Stored data:
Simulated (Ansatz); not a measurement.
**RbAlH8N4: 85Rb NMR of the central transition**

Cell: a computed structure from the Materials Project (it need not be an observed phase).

Work instruction:
Every entry is to be restated word for word, with nothing dropped.

Task answer:
Simulated (Ansatz); not a measurement.
**RbAlH8N4: 85Rb NMR of the central transition**

Cell: a computed structure from the Materials Project (it need not be an observed phase).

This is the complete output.